PROVIDED RECORDS section start
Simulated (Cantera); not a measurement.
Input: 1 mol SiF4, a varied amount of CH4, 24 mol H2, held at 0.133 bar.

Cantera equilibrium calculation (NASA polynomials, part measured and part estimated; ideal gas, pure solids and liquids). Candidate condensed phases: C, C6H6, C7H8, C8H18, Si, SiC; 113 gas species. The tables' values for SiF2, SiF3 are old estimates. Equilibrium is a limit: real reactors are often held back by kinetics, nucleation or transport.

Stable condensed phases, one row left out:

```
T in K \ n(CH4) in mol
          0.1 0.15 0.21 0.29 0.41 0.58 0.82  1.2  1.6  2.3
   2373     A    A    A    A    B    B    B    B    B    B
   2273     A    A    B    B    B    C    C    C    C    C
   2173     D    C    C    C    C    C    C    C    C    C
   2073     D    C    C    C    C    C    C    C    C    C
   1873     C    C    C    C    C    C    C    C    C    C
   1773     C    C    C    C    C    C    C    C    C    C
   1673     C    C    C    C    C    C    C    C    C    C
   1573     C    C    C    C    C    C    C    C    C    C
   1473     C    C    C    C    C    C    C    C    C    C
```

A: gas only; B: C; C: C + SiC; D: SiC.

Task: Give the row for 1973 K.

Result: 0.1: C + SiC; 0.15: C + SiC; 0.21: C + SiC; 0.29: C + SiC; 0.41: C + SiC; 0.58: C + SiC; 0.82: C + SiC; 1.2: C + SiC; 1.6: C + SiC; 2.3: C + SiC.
PROVIDED RECORDS section end

ASSIGNMENT: What you return should be the lines from the start of the data through the line with "Task: Give the row for 1973 K.", quoted exactly and nothing more.

RESPONSE BOX:
Simulated (Cantera); not a measurement.
Input: 1 mol SiF4, a varied amount of CH4, 24 mol H2, held at 0.133 bar.

Cantera equilibrium calculation (NASA polynomials, part measured and part estimated; ideal gas, pure solids and liquids). Candidate condensed phases: C, C6H6, C7H8, C8H18, Si, SiC; 113 gas species. The tables' values for SiF2, SiF3 are old estimates. Equilibrium is a limit: real reactors are often held back by kinetics, nucleation or transport.

Stable condensed phases, one row left out:

```
T in K \ n(CH4) in mol
          0.1 0.15 0.21 0.29 0.41 0.58 0.82  1.2  1.6  2.3
   2373     A    A    A    A    B    B    B    B    B    B
   2273     A    A    B    B    B    C    C    C    C    C
   2173     D    C    C    C    C    C    C    C    C    C
   2073     D    C    C    C    C    C    C    C    C    C
   1873     C    C    C    C    C    C    C    C    C    C
   1773     C    C    C    C    C    C    C    C    C    C
   1673     C    C    C    C    C    C    C    C    C    C
   1573     C    C    C    C    C    C    C    C    C    C
   1473     C    C    C    C    C    C    C    C    C    C
```

A: gas only; B: C; C: C + SiC; D: SiC.

Task: Give the row for 1973 K.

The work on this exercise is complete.